• ACTIVITY: Return the data below exactly, stopping after the line with "7.48 | 8.21 |".

• DATASET EXTRACT:
┏━━

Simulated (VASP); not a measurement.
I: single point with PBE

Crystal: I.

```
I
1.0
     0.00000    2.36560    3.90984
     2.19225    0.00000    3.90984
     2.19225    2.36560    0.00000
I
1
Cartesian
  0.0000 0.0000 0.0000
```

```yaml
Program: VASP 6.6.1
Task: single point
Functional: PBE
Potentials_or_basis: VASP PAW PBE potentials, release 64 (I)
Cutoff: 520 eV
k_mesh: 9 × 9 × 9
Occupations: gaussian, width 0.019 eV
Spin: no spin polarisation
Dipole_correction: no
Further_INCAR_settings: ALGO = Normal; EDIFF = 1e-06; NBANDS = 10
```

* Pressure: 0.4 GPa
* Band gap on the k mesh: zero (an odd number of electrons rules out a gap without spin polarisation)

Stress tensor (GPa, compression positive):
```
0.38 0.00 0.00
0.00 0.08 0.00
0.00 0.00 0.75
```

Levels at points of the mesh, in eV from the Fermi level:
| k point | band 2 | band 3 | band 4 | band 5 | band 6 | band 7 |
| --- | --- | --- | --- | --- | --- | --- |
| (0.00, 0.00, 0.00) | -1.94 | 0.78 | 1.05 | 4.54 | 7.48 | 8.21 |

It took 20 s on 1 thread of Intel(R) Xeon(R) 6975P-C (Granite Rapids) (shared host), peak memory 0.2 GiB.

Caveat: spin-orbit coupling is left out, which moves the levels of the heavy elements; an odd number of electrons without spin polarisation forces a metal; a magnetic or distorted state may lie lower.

┗━━

• WORKED SOLUTION:
Simulated (VASP); not a measurement.
I: single point with PBE

Crystal: I.

```
I
1.0
     0.00000    2.36560    3.90984
     2.19225    0.00000    3.90984
     2.19225    2.36560    0.00000
I
1
Cartesian
  0.0000 0.0000 0.0000
```

```yaml
Program: VASP 6.6.1
Task: single point
Functional: PBE
Potentials_or_basis: VASP PAW PBE potentials, release 64 (I)
Cutoff: 520 eV
k_mesh: 9 × 9 × 9
Occupations: gaussian, width 0.019 eV
Spin: no spin polarisation
Dipole_correction: no
Further_INCAR_settings: ALGO = Normal; EDIFF = 1e-06; NBANDS = 10
```

* Pressure: 0.4 GPa
* Band gap on the k mesh: zero (an odd number of electrons rules out a gap without spin polarisation)

Stress tensor (GPa, compression positive):
```
0.38 0.00 0.00
0.00 0.08 0.00
0.00 0.00 0.75
```

Levels at points of the mesh, in eV from the Fermi level:
| k point | band 2 | band 3 | band 4 | band 5 | band 6 | band 7 |
| --- | --- | --- | --- | --- | --- | --- |
| (0.00, 0.00, 0.00) | -1.94 | 0.78 | 1.05 | 4.54 | 7.48 | 8.21 |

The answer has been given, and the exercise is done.